- **SUPPLIED RECORDS**
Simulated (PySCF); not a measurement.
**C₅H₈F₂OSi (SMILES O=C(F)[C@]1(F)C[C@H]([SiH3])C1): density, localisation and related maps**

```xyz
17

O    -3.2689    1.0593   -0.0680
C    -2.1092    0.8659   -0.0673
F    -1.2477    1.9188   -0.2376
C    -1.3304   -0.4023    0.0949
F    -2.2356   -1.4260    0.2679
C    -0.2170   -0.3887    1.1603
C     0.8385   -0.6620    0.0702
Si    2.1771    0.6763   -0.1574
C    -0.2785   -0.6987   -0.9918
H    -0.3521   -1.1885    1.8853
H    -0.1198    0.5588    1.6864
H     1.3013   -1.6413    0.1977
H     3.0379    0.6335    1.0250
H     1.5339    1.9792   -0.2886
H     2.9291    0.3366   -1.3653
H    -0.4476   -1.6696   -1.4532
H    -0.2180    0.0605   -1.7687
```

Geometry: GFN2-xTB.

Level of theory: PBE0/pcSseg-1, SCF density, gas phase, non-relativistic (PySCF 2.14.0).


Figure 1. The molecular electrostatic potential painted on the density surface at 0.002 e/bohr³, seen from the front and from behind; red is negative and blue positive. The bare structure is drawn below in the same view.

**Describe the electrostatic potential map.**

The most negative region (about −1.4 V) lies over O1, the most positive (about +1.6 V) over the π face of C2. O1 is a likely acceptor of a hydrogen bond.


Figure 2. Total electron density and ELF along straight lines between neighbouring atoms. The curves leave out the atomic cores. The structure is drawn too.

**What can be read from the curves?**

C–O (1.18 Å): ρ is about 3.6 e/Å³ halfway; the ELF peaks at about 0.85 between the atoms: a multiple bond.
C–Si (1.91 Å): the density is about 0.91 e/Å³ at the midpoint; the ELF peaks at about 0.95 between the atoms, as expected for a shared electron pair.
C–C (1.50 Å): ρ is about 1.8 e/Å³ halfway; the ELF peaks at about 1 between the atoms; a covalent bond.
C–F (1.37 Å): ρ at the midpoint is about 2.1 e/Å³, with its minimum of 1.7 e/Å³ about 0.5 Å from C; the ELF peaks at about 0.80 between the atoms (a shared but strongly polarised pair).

- **EXERCISE**
Output the material above exactly, but only from the line that carries "Figure 1. The" through the line that carries "electrostatic potential map.**".

- **YOUR SOLUTION**
Figure 1. The molecular electrostatic potential painted on the density surface at 0.002 e/bohr³, seen from the front and from behind; red is negative and blue positive. The bare structure is drawn below in the same view.

**Describe the electrostatic potential map.**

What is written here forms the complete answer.